**** EXTRACTED ENTRIES ****

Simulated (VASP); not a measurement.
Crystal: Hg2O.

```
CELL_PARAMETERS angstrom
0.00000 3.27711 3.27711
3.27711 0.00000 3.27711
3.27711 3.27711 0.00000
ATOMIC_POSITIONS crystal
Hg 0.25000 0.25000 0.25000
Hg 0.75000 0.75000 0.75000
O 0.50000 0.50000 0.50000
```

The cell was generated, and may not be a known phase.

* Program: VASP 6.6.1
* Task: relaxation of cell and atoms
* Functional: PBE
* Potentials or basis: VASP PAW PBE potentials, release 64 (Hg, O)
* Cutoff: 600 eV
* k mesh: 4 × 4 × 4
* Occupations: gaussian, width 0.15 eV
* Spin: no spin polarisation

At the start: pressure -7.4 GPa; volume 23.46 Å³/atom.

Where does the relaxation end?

****

• WORK TASK
Repeat all of the data exactly as given.

• RESPONSE BOX
Simulated (VASP); not a measurement.
Crystal: Hg2O.

```
CELL_PARAMETERS angstrom
0.00000 3.27711 3.27711
3.27711 0.00000 3.27711
3.27711 3.27711 0.00000
ATOMIC_POSITIONS crystal
Hg 0.25000 0.25000 0.25000
Hg 0.75000 0.75000 0.75000
O 0.50000 0.50000 0.50000
```

The cell was generated, and may not be a known phase.

* Program: VASP 6.6.1
* Task: relaxation of cell and atoms
* Functional: PBE
* Potentials or basis: VASP PAW PBE potentials, release 64 (Hg, O)
* Cutoff: 600 eV
* k mesh: 4 × 4 × 4
* Occupations: gaussian, width 0.15 eV
* Spin: no spin polarisation

At the start: pressure -7.4 GPa; volume 23.46 Å³/atom.

Where does the relaxation end?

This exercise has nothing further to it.